# Work task:
Copy the data below. Keep every line exactly as it is.

== Segment start ==

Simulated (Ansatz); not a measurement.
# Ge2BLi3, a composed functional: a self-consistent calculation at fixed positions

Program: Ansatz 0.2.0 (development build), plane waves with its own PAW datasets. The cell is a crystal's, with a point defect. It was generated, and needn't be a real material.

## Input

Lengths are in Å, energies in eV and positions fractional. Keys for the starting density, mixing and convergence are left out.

== Segment end ==

# Result:
Simulated (Ansatz); not a measurement.
# Ge2BLi3, a composed functional: a self-consistent calculation at fixed positions

Program: Ansatz 0.2.0 (development build), plane waves with its own PAW datasets. The cell is a crystal's, with a point defect. It was generated, and needn't be a real material.

## Input

Lengths are in Å, energies in eV and positions fractional. Keys for the starting density, mixing and convergence are left out.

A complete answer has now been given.